Would you give the entries below again in full, exactly as they stand?

» **Supplied records**:
◆ ◆ ◆ ◆ ◆ ◆ ◆

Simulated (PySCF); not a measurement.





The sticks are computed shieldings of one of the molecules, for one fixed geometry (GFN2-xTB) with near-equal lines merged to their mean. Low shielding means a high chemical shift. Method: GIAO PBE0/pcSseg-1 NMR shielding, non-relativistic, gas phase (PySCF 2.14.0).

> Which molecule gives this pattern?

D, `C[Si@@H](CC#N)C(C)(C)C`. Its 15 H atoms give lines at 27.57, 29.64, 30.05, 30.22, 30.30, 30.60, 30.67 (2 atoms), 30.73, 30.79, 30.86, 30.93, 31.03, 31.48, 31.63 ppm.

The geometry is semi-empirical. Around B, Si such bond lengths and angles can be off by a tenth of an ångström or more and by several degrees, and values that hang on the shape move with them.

◆ ◆ ◆ ◆ ◆ ◆ ◆

» **Expected answer**:
Simulated (PySCF); not a measurement.





The sticks are computed shieldings of one of the molecules, for one fixed geometry (GFN2-xTB) with near-equal lines merged to their mean. Low shielding means a high chemical shift. Method: GIAO PBE0/pcSseg-1 NMR shielding, non-relativistic, gas phase (PySCF 2.14.0).

> Which molecule gives this pattern?

D, `C[Si@@H](CC#N)C(C)(C)C`. Its 15 H atoms give lines at 27.57, 29.64, 30.05, 30.22, 30.30, 30.60, 30.67 (2 atoms), 30.73, 30.79, 30.86, 30.93, 31.03, 31.48, 31.63 ppm.

The geometry is semi-empirical. Around B, Si such bond lengths and angles can be off by a tenth of an ångström or more and by several degrees, and values that hang on the shape move with them.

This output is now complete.